»»

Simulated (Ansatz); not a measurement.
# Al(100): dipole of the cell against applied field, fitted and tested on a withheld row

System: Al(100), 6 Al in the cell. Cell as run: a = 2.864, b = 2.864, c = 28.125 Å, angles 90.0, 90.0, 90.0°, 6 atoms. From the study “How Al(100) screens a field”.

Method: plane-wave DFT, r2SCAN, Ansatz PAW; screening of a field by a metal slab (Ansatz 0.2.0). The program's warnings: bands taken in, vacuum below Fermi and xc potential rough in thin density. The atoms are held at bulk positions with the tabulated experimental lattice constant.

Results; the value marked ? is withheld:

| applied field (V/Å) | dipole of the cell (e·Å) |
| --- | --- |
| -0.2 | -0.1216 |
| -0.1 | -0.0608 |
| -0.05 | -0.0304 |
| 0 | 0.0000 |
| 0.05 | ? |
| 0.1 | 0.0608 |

««

• Assignment: Please transcribe all of the data above exactly.

• Written response:
Simulated (Ansatz); not a measurement.
# Al(100): dipole of the cell against applied field, fitted and tested on a withheld row

System: Al(100), 6 Al in the cell. Cell as run: a = 2.864, b = 2.864, c = 28.125 Å, angles 90.0, 90.0, 90.0°, 6 atoms. From the study “How Al(100) screens a field”.

Method: plane-wave DFT, r2SCAN, Ansatz PAW; screening of a field by a metal slab (Ansatz 0.2.0). The program's warnings: bands taken in, vacuum below Fermi and xc potential rough in thin density. The atoms are held at bulk positions with the tabulated experimental lattice constant.

Results; the value marked ? is withheld:

| applied field (V/Å) | dipole of the cell (e·Å) |
| --- | --- |
| -0.2 | -0.1216 |
| -0.1 | -0.0608 |
| -0.05 | -0.0304 |
| 0 | 0.0000 |
| 0.05 | ? |
| 0.1 | 0.0608 |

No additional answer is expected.